(Beginning of Given records)

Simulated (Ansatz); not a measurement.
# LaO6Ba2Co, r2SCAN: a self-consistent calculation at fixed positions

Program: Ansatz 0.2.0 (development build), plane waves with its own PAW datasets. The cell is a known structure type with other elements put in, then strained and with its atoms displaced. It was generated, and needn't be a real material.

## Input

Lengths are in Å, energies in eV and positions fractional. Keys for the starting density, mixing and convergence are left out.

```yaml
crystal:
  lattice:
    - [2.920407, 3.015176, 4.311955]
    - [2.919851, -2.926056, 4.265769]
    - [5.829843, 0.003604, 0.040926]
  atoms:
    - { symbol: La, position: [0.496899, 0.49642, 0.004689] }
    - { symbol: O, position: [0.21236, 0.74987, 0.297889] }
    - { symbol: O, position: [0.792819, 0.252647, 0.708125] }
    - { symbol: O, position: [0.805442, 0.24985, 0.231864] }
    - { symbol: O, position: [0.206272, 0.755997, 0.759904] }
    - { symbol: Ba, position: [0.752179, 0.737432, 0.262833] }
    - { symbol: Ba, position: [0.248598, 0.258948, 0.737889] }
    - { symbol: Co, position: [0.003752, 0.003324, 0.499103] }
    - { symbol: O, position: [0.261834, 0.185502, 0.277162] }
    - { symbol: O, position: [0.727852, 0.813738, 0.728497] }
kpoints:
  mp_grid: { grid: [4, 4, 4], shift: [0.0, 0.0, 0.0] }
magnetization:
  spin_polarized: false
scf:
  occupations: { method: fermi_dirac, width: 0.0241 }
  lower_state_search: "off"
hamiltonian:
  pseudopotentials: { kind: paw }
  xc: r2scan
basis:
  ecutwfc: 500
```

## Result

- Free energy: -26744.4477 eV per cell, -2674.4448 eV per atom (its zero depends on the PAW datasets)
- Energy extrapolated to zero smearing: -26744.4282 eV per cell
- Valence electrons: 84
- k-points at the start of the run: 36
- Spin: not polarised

(End of Given records)

→ Assigned task:
The expected answer is an exact copy of the lines above, beginning at the line with "- Free energy: -26744.4477" and ending at the line with "- k-points at the start of the run: 36", with both ends in.

→ Response:
- Free energy: -26744.4477 eV per cell, -2674.4448 eV per atom (its zero depends on the PAW datasets)
- Energy extrapolated to zero smearing: -26744.4282 eV per cell
- Valence electrons: 84
- k-points at the start of the run: 36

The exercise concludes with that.